### Work item:
Lines from the top of the entries down to the line with "These are static" must be set down exactly as they stand, with both ends retained.

START Study material

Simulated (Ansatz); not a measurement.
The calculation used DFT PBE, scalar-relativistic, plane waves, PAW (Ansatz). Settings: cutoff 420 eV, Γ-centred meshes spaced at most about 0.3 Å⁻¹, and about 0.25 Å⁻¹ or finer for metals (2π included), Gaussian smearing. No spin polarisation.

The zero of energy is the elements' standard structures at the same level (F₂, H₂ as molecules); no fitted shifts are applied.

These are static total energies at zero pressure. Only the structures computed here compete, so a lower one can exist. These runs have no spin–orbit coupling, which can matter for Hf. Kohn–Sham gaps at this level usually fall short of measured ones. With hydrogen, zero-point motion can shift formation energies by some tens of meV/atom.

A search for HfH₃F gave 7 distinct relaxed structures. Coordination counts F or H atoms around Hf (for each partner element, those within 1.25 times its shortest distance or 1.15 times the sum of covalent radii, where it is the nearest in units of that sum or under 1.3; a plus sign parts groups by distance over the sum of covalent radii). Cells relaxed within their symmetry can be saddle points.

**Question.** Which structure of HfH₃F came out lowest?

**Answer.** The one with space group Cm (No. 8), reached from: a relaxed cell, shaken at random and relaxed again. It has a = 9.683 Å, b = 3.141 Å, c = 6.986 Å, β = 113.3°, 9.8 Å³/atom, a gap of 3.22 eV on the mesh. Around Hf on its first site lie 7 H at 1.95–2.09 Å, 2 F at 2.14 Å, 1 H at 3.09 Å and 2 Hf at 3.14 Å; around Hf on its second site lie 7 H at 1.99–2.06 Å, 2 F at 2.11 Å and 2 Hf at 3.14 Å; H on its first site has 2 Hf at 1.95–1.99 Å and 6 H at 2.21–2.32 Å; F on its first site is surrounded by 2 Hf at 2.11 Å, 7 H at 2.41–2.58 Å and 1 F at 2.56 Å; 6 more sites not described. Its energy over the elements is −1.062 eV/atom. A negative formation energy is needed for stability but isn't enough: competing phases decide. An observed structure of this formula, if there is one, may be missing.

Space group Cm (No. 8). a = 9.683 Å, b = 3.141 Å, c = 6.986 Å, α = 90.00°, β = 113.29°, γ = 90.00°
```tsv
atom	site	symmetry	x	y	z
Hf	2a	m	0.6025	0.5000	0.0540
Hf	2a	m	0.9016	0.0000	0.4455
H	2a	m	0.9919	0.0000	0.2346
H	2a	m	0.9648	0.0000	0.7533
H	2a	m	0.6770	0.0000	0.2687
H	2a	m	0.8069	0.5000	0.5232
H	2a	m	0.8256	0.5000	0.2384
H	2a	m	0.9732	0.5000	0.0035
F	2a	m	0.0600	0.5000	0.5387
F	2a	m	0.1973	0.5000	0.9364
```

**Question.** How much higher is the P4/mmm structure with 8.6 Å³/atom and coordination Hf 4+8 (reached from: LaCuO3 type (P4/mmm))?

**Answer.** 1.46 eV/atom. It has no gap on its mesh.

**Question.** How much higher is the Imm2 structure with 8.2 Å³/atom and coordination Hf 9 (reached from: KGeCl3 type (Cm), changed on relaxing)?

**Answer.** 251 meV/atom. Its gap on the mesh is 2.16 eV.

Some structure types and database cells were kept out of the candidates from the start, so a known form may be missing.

END Study material

### Reply:
Simulated (Ansatz); not a measurement.
The calculation used DFT PBE, scalar-relativistic, plane waves, PAW (Ansatz). Settings: cutoff 420 eV, Γ-centred meshes spaced at most about 0.3 Å⁻¹, and about 0.25 Å⁻¹ or finer for metals (2π included), Gaussian smearing. No spin polarisation.

The zero of energy is the elements' standard structures at the same level (F₂, H₂ as molecules); no fitted shifts are applied.

These are static total energies at zero pressure. Only the structures computed here compete, so a lower one can exist. These runs have no spin–orbit coupling, which can matter for Hf. Kohn–Sham gaps at this level usually fall short of measured ones. With hydrogen, zero-point motion can shift formation energies by some tens of meV/atom.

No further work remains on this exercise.